Work order =
Could you repeat all of the entries below, character for character?

Provided information =
□ □ □
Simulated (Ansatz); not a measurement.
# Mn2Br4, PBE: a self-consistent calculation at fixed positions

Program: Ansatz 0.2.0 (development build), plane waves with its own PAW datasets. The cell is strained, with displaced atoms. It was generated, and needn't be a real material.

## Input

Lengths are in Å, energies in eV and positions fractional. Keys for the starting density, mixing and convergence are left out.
□ □ □

Answer box =
Simulated (Ansatz); not a measurement.
# Mn2Br4, PBE: a self-consistent calculation at fixed positions

Program: Ansatz 0.2.0 (development build), plane waves with its own PAW datasets. The cell is strained, with displaced atoms. It was generated, and needn't be a real material.

## Input

Lengths are in Å, energies in eV and positions fractional. Keys for the starting density, mixing and convergence are left out.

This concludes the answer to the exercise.